> _WORK ITEM_: Quote the listing below word for word, stopping after the line that contains "These are equilibrium".

>>>>>

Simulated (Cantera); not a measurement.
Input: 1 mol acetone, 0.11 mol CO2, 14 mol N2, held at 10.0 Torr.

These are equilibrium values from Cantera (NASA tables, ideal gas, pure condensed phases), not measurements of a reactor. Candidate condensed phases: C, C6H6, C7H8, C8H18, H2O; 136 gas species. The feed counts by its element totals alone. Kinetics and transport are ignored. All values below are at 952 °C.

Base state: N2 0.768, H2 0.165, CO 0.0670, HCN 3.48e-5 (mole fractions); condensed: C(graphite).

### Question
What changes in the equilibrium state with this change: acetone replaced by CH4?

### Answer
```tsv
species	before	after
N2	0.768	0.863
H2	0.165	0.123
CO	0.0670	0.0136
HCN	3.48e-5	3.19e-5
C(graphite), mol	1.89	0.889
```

<<<<<

> _SOLUTION_:
Simulated (Cantera); not a measurement.
Input: 1 mol acetone, 0.11 mol CO2, 14 mol N2, held at 10.0 Torr.

These are equilibrium values from Cantera (NASA tables, ideal gas, pure condensed phases), not measurements of a reactor. Candidate condensed phases: C, C6H6, C7H8, C8H18, H2O; 136 gas species. The feed counts by its element totals alone. Kinetics and transport are ignored. All values below are at 952 °C.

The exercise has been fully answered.